Action item:
From the records below, output exactly the lines running from the line containing "Potentials or basis: Ansatz PAW." through the line containing "90.00°, γ = 90.04°", and no others.

Extracted entries:
---*---

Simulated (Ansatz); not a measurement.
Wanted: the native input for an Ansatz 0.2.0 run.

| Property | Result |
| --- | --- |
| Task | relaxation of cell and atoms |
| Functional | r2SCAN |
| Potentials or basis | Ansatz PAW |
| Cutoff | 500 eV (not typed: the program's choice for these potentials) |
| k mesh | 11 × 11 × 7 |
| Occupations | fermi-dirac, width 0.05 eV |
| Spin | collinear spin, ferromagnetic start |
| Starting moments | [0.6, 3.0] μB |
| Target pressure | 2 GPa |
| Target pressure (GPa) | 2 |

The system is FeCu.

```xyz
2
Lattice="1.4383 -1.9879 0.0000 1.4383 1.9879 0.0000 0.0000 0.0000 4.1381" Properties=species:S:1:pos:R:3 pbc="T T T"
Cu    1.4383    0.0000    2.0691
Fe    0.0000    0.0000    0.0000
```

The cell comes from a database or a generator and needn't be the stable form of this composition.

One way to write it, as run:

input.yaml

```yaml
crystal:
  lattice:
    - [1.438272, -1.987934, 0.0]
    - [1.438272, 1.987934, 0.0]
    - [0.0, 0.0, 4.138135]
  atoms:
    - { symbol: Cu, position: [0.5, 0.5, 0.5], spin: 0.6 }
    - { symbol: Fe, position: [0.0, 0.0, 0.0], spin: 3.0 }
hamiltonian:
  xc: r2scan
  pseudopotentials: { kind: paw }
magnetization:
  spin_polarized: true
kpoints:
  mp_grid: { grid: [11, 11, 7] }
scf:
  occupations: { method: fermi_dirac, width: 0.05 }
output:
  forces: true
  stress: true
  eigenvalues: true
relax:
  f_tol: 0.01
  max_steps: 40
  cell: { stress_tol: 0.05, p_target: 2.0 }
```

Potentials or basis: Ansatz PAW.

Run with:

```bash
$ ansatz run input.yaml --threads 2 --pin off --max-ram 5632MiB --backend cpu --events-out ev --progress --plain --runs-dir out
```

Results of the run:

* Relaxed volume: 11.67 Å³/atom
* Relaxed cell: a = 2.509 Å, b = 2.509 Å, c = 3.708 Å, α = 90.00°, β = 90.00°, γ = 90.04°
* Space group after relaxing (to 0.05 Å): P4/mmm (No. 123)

---*---

Task response:
Potentials or basis: Ansatz PAW.

Run with:

```bash
$ ansatz run input.yaml --threads 2 --pin off --max-ram 5632MiB --backend cpu --events-out ev --progress --plain --runs-dir out
```

Results of the run:

* Relaxed volume: 11.67 Å³/atom
* Relaxed cell: a = 2.509 Å, b = 2.509 Å, c = 3.708 Å, α = 90.00°, β = 90.00°, γ = 90.04°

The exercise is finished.